[ACTIVITY]
Each line below from the one containing "Theory: DFT PBE, scalar-relativistic, plane" through the one containing "Which one is relaxed?" is to be given again exactly, and no line outside that span.

[DATASET CONTENT]
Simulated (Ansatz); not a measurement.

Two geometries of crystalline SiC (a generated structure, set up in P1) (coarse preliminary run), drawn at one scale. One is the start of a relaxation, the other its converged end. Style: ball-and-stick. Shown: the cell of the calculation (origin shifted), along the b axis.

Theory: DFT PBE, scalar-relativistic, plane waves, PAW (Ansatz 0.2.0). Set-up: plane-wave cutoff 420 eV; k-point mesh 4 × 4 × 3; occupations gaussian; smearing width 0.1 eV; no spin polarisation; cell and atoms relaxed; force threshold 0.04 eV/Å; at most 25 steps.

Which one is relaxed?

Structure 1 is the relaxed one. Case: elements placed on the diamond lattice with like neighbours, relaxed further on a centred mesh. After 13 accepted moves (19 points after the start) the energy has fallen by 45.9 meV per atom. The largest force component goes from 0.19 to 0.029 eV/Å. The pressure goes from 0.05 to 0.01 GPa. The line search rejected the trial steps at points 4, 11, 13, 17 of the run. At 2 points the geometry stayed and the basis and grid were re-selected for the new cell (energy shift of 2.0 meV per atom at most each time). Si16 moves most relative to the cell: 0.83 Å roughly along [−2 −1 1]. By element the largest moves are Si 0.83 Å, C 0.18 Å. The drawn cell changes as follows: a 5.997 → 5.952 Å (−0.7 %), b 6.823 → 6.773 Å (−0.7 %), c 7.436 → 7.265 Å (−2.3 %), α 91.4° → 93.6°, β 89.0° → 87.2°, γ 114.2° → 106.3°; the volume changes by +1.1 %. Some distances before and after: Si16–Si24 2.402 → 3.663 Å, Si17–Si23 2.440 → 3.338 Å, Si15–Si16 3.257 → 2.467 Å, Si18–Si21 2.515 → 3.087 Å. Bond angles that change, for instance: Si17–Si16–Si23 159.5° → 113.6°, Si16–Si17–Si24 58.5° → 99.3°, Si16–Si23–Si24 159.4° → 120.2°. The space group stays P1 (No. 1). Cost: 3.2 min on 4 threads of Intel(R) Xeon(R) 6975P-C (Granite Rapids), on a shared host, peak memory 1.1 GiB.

[ANSWER BOX]
Theory: DFT PBE, scalar-relativistic, plane waves, PAW (Ansatz 0.2.0). Set-up: plane-wave cutoff 420 eV; k-point mesh 4 × 4 × 3; occupations gaussian; smearing width 0.1 eV; no spin polarisation; cell and atoms relaxed; force threshold 0.04 eV/Å; at most 25 steps.

Which one is relaxed?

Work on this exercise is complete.